- _Task item_
Return the opening lines of the material, word for word. End with the line that contains "No spin–orbit coupling, which".

- _Record excerpts_
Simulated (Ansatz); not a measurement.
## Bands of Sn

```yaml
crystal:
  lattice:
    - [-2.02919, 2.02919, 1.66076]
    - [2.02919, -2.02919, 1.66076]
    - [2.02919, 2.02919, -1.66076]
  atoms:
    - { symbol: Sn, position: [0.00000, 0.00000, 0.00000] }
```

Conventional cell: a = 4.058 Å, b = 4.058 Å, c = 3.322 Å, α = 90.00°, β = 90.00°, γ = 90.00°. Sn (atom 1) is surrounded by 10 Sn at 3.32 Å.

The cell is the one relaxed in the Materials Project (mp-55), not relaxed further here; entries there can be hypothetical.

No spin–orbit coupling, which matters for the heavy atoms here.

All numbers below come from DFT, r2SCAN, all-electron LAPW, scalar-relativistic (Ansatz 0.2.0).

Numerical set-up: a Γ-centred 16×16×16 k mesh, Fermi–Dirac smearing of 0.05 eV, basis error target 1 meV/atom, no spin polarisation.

- _Your solution_
Simulated (Ansatz); not a measurement.
## Bands of Sn

```yaml
crystal:
  lattice:
    - [-2.02919, 2.02919, 1.66076]
    - [2.02919, -2.02919, 1.66076]
    - [2.02919, 2.02919, -1.66076]
  atoms:
    - { symbol: Sn, position: [0.00000, 0.00000, 0.00000] }
```

Conventional cell: a = 4.058 Å, b = 4.058 Å, c = 3.322 Å, α = 90.00°, β = 90.00°, γ = 90.00°. Sn (atom 1) is surrounded by 10 Sn at 3.32 Å.

The cell is the one relaxed in the Materials Project (mp-55), not relaxed further here; entries there can be hypothetical.

No spin–orbit coupling, which matters for the heavy atoms here.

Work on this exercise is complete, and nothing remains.